◆ WORK TASK ◆
Please give back word for word the lines below, from the first one through the one with "a band gap?".

◆ SUPPLIED INFORMATION ◆
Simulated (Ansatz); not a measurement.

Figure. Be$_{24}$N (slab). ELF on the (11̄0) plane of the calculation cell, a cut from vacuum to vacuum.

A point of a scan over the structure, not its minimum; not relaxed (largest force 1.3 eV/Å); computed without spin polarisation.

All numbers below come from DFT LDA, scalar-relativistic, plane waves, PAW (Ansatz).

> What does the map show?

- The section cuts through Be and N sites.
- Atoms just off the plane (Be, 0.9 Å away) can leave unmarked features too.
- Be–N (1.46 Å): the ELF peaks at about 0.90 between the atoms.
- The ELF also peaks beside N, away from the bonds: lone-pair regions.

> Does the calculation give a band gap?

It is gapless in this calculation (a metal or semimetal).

◆ TASK ANSWER ◆
Simulated (Ansatz); not a measurement.

Figure. Be$_{24}$N (slab). ELF on the (11̄0) plane of the calculation cell, a cut from vacuum to vacuum.

A point of a scan over the structure, not its minimum; not relaxed (largest force 1.3 eV/Å); computed without spin polarisation.

All numbers below come from DFT LDA, scalar-relativistic, plane waves, PAW (Ansatz).

> What does the map show?

- The section cuts through Be and N sites.
- Atoms just off the plane (Be, 0.9 Å away) can leave unmarked features too.
- Be–N (1.46 Å): the ELF peaks at about 0.90 between the atoms.
- The ELF also peaks beside N, away from the bonds: lone-pair regions.

> Does the calculation give a band gap?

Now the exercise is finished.